:::
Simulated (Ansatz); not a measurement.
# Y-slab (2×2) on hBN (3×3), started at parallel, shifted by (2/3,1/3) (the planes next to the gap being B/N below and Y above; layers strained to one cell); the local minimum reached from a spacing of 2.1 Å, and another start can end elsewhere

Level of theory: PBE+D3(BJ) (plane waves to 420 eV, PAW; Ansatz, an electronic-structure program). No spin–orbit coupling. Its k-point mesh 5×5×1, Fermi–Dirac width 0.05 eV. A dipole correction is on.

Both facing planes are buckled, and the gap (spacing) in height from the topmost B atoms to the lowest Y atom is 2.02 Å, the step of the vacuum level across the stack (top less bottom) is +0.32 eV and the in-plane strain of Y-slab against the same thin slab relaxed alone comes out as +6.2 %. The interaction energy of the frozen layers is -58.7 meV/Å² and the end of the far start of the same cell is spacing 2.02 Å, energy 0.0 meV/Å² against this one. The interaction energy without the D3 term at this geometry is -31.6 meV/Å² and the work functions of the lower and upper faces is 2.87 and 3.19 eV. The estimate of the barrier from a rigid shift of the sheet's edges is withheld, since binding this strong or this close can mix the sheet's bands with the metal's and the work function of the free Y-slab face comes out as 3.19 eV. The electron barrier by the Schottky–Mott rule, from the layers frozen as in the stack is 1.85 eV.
:::

▸ **REQUIREMENT**:
Your reply needs to reproduce all of the listing exactly.

▸ **WRITTEN REPLY**:
Simulated (Ansatz); not a measurement.
# Y-slab (2×2) on hBN (3×3), started at parallel, shifted by (2/3,1/3) (the planes next to the gap being B/N below and Y above; layers strained to one cell); the local minimum reached from a spacing of 2.1 Å, and another start can end elsewhere

Level of theory: PBE+D3(BJ) (plane waves to 420 eV, PAW; Ansatz, an electronic-structure program). No spin–orbit coupling. Its k-point mesh 5×5×1, Fermi–Dirac width 0.05 eV. A dipole correction is on.

Both facing planes are buckled, and the gap (spacing) in height from the topmost B atoms to the lowest Y atom is 2.02 Å, the step of the vacuum level across the stack (top less bottom) is +0.32 eV and the in-plane strain of Y-slab against the same thin slab relaxed alone comes out as +6.2 %. The interaction energy of the frozen layers is -58.7 meV/Å² and the end of the far start of the same cell is spacing 2.02 Å, energy 0.0 meV/Å² against this one. The interaction energy without the D3 term at this geometry is -31.6 meV/Å² and the work functions of the lower and upper faces is 2.87 and 3.19 eV. The estimate of the barrier from a rigid shift of the sheet's edges is withheld, since binding this strong or this close can mix the sheet's bands with the metal's and the work function of the free Y-slab face comes out as 3.19 eV. The electron barrier by the Schottky–Mott rule, from the layers frozen as in the stack is 1.85 eV.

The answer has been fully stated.